Task item: Please retype the material beneath this task exactly, starting with its first line and finishing with the line containing "An opposed order".

====

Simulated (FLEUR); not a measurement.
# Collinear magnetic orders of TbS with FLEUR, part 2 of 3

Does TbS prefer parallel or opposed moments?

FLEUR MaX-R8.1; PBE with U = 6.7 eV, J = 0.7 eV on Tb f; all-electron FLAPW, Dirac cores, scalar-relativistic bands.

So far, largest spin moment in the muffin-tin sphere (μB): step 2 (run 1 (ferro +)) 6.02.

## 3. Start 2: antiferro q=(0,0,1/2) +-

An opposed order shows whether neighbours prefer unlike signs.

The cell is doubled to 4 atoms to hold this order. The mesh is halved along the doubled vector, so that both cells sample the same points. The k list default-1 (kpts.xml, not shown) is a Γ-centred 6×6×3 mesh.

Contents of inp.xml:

====

Task response:
Simulated (FLEUR); not a measurement.
# Collinear magnetic orders of TbS with FLEUR, part 2 of 3

Does TbS prefer parallel or opposed moments?

FLEUR MaX-R8.1; PBE with U = 6.7 eV, J = 0.7 eV on Tb f; all-electron FLAPW, Dirac cores, scalar-relativistic bands.

So far, largest spin moment in the muffin-tin sphere (μB): step 2 (run 1 (ferro +)) 6.02.

## 3. Start 2: antiferro q=(0,0,1/2) +-

An opposed order shows whether neighbours prefer unlike signs.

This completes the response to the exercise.